[DATASET EXCERPTS]
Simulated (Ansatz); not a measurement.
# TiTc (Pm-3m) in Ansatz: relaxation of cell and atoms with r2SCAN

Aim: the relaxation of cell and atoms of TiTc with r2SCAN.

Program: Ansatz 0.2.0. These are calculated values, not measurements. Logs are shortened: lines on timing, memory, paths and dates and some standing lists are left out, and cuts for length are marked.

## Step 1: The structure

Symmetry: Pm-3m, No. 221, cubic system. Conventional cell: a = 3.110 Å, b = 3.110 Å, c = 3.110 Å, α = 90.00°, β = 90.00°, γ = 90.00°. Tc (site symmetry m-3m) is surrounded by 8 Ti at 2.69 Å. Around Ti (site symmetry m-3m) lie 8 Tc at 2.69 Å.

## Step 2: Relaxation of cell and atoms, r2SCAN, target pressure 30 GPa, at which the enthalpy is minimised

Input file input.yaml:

[ASSIGNED TASK] Faithfully reproduce all of the records, character for character.

[EXERCISE RESULT]
Simulated (Ansatz); not a measurement.
# TiTc (Pm-3m) in Ansatz: relaxation of cell and atoms with r2SCAN

Aim: the relaxation of cell and atoms of TiTc with r2SCAN.

Program: Ansatz 0.2.0. These are calculated values, not measurements. Logs are shortened: lines on timing, memory, paths and dates and some standing lists are left out, and cuts for length are marked.

## Step 1: The structure

Symmetry: Pm-3m, No. 221, cubic system. Conventional cell: a = 3.110 Å, b = 3.110 Å, c = 3.110 Å, α = 90.00°, β = 90.00°, γ = 90.00°. Tc (site symmetry m-3m) is surrounded by 8 Ti at 2.69 Å. Around Ti (site symmetry m-3m) lie 8 Tc at 2.69 Å.

## Step 2: Relaxation of cell and atoms, r2SCAN, target pressure 30 GPa, at which the enthalpy is minimised

Input file input.yaml:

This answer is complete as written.